■ ■ ■ ■

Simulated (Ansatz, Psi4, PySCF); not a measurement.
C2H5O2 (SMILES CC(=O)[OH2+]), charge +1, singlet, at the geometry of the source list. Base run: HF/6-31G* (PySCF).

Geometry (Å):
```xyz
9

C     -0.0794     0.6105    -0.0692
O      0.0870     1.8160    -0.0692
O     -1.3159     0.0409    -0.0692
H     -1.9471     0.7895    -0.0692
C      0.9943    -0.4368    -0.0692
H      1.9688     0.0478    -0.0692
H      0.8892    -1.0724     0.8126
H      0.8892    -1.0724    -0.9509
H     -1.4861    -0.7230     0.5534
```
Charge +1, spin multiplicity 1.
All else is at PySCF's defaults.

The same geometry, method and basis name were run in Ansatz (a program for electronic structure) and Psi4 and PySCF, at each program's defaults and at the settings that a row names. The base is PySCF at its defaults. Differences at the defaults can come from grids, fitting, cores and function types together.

■ ■ ■ ■

_Work request_: Starting at the first line, transcribe the material through to the last.

_Worked solution_:
Simulated (Ansatz, Psi4, PySCF); not a measurement.
C2H5O2 (SMILES CC(=O)[OH2+]), charge +1, singlet, at the geometry of the source list. Base run: HF/6-31G* (PySCF).

Geometry (Å):
```xyz
9

C     -0.0794     0.6105    -0.0692
O      0.0870     1.8160    -0.0692
O     -1.3159     0.0409    -0.0692
H     -1.9471     0.7895    -0.0692
C      0.9943    -0.4368    -0.0692
H      1.9688     0.0478    -0.0692
H      0.8892    -1.0724     0.8126
H      0.8892    -1.0724    -0.9509
H     -1.4861    -0.7230     0.5534
```
Charge +1, spin multiplicity 1.
All else is at PySCF's defaults.

The same geometry, method and basis name were run in Ansatz (a program for electronic structure) and Psi4 and PySCF, at each program's defaults and at the settings that a row names. The base is PySCF at its defaults. Differences at the defaults can come from grids, fitting, cores and function types together.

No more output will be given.